-*-

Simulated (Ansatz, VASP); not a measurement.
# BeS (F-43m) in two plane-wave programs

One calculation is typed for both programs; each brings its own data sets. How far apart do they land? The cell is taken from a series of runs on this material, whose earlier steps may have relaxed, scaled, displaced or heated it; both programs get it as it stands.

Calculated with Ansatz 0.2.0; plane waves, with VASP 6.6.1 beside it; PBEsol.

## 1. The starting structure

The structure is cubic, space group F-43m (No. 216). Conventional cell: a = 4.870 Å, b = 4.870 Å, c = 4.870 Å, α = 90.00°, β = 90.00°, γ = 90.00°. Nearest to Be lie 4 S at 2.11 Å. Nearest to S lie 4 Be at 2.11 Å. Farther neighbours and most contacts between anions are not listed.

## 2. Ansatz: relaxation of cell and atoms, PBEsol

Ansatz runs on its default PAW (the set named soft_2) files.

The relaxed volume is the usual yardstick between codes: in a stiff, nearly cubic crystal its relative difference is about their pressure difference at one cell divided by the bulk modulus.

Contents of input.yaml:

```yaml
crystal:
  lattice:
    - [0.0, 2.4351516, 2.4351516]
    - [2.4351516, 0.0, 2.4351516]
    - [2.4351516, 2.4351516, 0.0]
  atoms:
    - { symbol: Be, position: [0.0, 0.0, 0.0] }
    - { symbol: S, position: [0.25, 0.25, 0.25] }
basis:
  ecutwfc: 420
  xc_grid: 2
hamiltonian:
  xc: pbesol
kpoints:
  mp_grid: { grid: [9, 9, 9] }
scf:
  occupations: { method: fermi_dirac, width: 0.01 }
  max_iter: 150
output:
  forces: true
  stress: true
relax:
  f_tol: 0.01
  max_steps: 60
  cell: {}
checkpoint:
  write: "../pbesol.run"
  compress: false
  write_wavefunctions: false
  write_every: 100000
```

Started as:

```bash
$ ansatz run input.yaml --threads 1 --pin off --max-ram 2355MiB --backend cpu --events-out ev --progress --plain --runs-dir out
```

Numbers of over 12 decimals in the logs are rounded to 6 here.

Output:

-*-

Beginning at the top of the entries above, output each line exactly, and end with the line in which "# BeS (F-43m) in two plane-wave programs" appears.

● **EXERCISE RESULT**
Simulated (Ansatz, VASP); not a measurement.
# BeS (F-43m) in two plane-wave programs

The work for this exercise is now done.